| WORK TASK |
The records below are to be written out again, exactly as they appear.

| AVAILABLE DATA |
#####
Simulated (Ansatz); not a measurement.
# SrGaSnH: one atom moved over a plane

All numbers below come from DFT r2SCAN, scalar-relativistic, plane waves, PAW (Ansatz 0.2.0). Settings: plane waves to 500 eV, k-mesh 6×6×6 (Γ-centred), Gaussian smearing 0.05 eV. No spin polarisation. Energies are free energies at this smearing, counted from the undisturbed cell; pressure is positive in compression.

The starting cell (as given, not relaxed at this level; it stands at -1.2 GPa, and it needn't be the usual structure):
#####

| REPLY |
Simulated (Ansatz); not a measurement.
# SrGaSnH: one atom moved over a plane

All numbers below come from DFT r2SCAN, scalar-relativistic, plane waves, PAW (Ansatz 0.2.0). Settings: plane waves to 500 eV, k-mesh 6×6×6 (Γ-centred), Gaussian smearing 0.05 eV. No spin polarisation. Energies are free energies at this smearing, counted from the undisturbed cell; pressure is positive in compression.

The starting cell (as given, not relaxed at this level; it stands at -1.2 GPa, and it needn't be the usual structure):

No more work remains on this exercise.